=== Begin Enclosure ===

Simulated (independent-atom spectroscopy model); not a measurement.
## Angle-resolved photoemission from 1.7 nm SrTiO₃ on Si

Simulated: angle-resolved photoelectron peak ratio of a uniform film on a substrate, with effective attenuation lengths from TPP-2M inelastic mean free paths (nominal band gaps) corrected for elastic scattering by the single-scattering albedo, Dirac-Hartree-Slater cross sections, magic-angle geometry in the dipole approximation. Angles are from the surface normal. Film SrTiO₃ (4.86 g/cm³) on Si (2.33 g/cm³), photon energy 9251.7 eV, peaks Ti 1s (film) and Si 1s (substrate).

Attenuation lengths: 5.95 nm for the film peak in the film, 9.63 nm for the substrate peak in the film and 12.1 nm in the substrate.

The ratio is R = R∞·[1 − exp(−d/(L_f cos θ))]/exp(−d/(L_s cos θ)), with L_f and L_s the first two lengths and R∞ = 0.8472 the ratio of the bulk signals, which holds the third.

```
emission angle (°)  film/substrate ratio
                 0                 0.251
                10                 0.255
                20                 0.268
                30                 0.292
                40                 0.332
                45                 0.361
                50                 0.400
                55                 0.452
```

=== End Enclosure ===

TASK ITEM – Copy out the data above, word for word.

WRITTEN RESPONSE –
Simulated (independent-atom spectroscopy model); not a measurement.
## Angle-resolved photoemission from 1.7 nm SrTiO₃ on Si

Simulated: angle-resolved photoelectron peak ratio of a uniform film on a substrate, with effective attenuation lengths from TPP-2M inelastic mean free paths (nominal band gaps) corrected for elastic scattering by the single-scattering albedo, Dirac-Hartree-Slater cross sections, magic-angle geometry in the dipole approximation. Angles are from the surface normal. Film SrTiO₃ (4.86 g/cm³) on Si (2.33 g/cm³), photon energy 9251.7 eV, peaks Ti 1s (film) and Si 1s (substrate).

Attenuation lengths: 5.95 nm for the film peak in the film, 9.63 nm for the substrate peak in the film and 12.1 nm in the substrate.

The ratio is R = R∞·[1 − exp(−d/(L_f cos θ))]/exp(−d/(L_s cos θ)), with L_f and L_s the first two lengths and R∞ = 0.8472 the ratio of the bulk signals, which holds the third.

```
emission angle (°)  film/substrate ratio
                 0                 0.251
                10                 0.255
                20                 0.268
                30                 0.292
                40                 0.332
                45                 0.361
                50                 0.400
                55                 0.452
```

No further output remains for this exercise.